● WORK TASK: When you reach the records below, repeat each one exactly as written.

[Opening EXTRACTED INFORMATION section]

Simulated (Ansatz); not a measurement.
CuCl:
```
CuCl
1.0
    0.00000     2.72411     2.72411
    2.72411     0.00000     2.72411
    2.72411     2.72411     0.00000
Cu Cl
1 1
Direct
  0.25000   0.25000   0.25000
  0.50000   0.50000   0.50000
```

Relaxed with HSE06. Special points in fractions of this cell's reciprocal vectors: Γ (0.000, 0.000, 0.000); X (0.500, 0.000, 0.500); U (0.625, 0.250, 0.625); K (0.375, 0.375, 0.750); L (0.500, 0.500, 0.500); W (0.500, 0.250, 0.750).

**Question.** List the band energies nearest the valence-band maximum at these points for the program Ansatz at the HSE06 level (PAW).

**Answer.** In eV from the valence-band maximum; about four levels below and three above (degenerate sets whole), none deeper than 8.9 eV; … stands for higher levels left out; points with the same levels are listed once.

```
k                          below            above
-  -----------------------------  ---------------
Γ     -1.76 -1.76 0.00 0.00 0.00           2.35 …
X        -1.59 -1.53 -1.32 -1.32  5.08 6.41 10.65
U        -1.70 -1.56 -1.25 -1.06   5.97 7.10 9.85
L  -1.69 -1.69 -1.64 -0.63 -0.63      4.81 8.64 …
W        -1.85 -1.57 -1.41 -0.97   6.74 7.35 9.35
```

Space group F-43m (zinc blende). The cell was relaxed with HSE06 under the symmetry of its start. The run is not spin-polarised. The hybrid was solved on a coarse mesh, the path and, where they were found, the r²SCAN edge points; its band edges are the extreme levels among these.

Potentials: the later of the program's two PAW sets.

[Closing EXTRACTED INFORMATION section]

● WRITTEN REPLY:
Simulated (Ansatz); not a measurement.
CuCl:
```
CuCl
1.0
    0.00000     2.72411     2.72411
    2.72411     0.00000     2.72411
    2.72411     2.72411     0.00000
Cu Cl
1 1
Direct
  0.25000   0.25000   0.25000
  0.50000   0.50000   0.50000
```

Relaxed with HSE06. Special points in fractions of this cell's reciprocal vectors: Γ (0.000, 0.000, 0.000); X (0.500, 0.000, 0.500); U (0.625, 0.250, 0.625); K (0.375, 0.375, 0.750); L (0.500, 0.500, 0.500); W (0.500, 0.250, 0.750).

**Question.** List the band energies nearest the valence-band maximum at these points for the program Ansatz at the HSE06 level (PAW).

**Answer.** In eV from the valence-band maximum; about four levels below and three above (degenerate sets whole), none deeper than 8.9 eV; … stands for higher levels left out; points with the same levels are listed once.

```
k                          below            above
-  -----------------------------  ---------------
Γ     -1.76 -1.76 0.00 0.00 0.00           2.35 …
X        -1.59 -1.53 -1.32 -1.32  5.08 6.41 10.65
U        -1.70 -1.56 -1.25 -1.06   5.97 7.10 9.85
L  -1.69 -1.69 -1.64 -0.63 -0.63      4.81 8.64 …
W        -1.85 -1.57 -1.41 -0.97   6.74 7.35 9.35
```

Space group F-43m (zinc blende). The cell was relaxed with HSE06 under the symmetry of its start. The run is not spin-polarised. The hybrid was solved on a coarse mesh, the path and, where they were found, the r²SCAN edge points; its band edges are the extreme levels among these.

Potentials: the later of the program's two PAW sets.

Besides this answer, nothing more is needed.